Action item: Wherever the line with "Levels used, each" sits in the listing below, transcribe from it up to and including the line with "the withheld row.", exactly, and leave the remaining lines out.

══ Extracted records

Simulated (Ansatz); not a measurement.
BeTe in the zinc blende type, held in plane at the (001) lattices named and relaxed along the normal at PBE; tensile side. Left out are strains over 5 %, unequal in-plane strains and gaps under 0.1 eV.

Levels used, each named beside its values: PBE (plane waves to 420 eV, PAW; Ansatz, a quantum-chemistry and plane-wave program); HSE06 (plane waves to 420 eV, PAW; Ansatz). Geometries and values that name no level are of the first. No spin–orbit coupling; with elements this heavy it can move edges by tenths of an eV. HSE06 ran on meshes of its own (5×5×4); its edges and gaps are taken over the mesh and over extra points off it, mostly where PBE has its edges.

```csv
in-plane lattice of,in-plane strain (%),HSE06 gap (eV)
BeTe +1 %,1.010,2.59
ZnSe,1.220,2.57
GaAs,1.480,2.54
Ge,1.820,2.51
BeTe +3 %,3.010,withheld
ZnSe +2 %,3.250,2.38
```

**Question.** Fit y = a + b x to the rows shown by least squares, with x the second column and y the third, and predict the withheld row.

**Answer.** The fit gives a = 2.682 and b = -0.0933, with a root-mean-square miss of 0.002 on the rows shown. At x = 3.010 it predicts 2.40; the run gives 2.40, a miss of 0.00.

════

Answer section:
Levels used, each named beside its values: PBE (plane waves to 420 eV, PAW; Ansatz, a quantum-chemistry and plane-wave program); HSE06 (plane waves to 420 eV, PAW; Ansatz). Geometries and values that name no level are of the first. No spin–orbit coupling; with elements this heavy it can move edges by tenths of an eV. HSE06 ran on meshes of its own (5×5×4); its edges and gaps are taken over the mesh and over extra points off it, mostly where PBE has its edges.

```csv
in-plane lattice of,in-plane strain (%),HSE06 gap (eV)
BeTe +1 %,1.010,2.59
ZnSe,1.220,2.57
GaAs,1.480,2.54
Ge,1.820,2.51
BeTe +3 %,3.010,withheld
ZnSe +2 %,3.250,2.38
```

**Question.** Fit y = a + b x to the rows shown by least squares, with x the second column and y the third, and predict the withheld row.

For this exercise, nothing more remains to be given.